Once the line with "Aim: the structure, spin" is found in the entries below, print it and each following line exactly, stopping after the line with "The cell holds"; print nothing else.

※

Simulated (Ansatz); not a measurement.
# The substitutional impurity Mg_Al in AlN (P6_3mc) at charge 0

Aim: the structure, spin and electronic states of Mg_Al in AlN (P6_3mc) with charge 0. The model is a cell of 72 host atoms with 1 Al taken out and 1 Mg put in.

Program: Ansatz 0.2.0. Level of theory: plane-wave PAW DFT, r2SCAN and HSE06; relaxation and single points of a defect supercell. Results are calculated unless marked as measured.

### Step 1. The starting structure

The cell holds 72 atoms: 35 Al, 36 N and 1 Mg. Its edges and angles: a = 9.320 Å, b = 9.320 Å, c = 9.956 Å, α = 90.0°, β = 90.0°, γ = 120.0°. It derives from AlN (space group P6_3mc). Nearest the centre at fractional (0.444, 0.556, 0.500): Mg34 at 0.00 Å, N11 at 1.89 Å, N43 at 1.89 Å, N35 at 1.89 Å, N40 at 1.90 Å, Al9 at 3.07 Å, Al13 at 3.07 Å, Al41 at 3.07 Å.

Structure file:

※

Exercise response:
Aim: the structure, spin and electronic states of Mg_Al in AlN (P6_3mc) with charge 0. The model is a cell of 72 host atoms with 1 Al taken out and 1 Mg put in.

Program: Ansatz 0.2.0. Level of theory: plane-wave PAW DFT, r2SCAN and HSE06; relaxation and single points of a defect supercell. Results are calculated unless marked as measured.

### Step 1. The starting structure

The cell holds 72 atoms: 35 Al, 36 N and 1 Mg. Its edges and angles: a = 9.320 Å, b = 9.320 Å, c = 9.956 Å, α = 90.0°, β = 90.0°, γ = 120.0°. It derives from AlN (space group P6_3mc). Nearest the centre at fractional (0.444, 0.556, 0.500): Mg34 at 0.00 Å, N11 at 1.89 Å, N43 at 1.89 Å, N35 at 1.89 Å, N40 at 1.90 Å, Al9 at 3.07 Å, Al13 at 3.07 Å, Al41 at 3.07 Å.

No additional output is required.